WORK INSTRUCTION: Copy the records below verbatim, from the first line through the line containing "Hardware: 1 thread", inclusive, and output nothing else.

____________

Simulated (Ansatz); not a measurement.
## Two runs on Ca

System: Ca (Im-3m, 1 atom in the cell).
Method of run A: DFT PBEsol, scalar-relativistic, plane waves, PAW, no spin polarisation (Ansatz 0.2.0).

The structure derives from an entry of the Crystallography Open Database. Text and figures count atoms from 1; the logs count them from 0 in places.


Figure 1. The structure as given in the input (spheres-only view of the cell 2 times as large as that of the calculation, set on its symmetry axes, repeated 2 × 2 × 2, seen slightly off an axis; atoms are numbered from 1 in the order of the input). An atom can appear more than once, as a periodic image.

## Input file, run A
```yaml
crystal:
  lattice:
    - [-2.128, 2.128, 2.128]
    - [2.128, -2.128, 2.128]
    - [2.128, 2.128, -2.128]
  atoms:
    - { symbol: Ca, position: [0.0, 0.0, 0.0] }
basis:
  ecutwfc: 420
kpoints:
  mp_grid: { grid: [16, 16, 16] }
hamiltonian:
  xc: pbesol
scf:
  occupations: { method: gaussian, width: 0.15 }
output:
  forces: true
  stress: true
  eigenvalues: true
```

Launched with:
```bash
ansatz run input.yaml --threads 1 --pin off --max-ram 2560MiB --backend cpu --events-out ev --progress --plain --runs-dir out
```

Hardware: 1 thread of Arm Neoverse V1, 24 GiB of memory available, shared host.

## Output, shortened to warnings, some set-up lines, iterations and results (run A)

____________

EXERCISE SOLUTION:
Simulated (Ansatz); not a measurement.
## Two runs on Ca

System: Ca (Im-3m, 1 atom in the cell).
Method of run A: DFT PBEsol, scalar-relativistic, plane waves, PAW, no spin polarisation (Ansatz 0.2.0).

The structure derives from an entry of the Crystallography Open Database. Text and figures count atoms from 1; the logs count them from 0 in places.


Figure 1. The structure as given in the input (spheres-only view of the cell 2 times as large as that of the calculation, set on its symmetry axes, repeated 2 × 2 × 2, seen slightly off an axis; atoms are numbered from 1 in the order of the input). An atom can appear more than once, as a periodic image.

## Input file, run A
```yaml
crystal:
  lattice:
    - [-2.128, 2.128, 2.128]
    - [2.128, -2.128, 2.128]
    - [2.128, 2.128, -2.128]
  atoms:
    - { symbol: Ca, position: [0.0, 0.0, 0.0] }
basis:
  ecutwfc: 420
kpoints:
  mp_grid: { grid: [16, 16, 16] }
hamiltonian:
  xc: pbesol
scf:
  occupations: { method: gaussian, width: 0.15 }
output:
  forces: true
  stress: true
  eigenvalues: true
```

Launched with:
```bash
ansatz run input.yaml --threads 1 --pin off --max-ram 2560MiB --backend cpu --events-out ev --progress --plain --runs-dir out
```

Hardware: 1 thread of Arm Neoverse V1, 24 GiB of memory available, shared host.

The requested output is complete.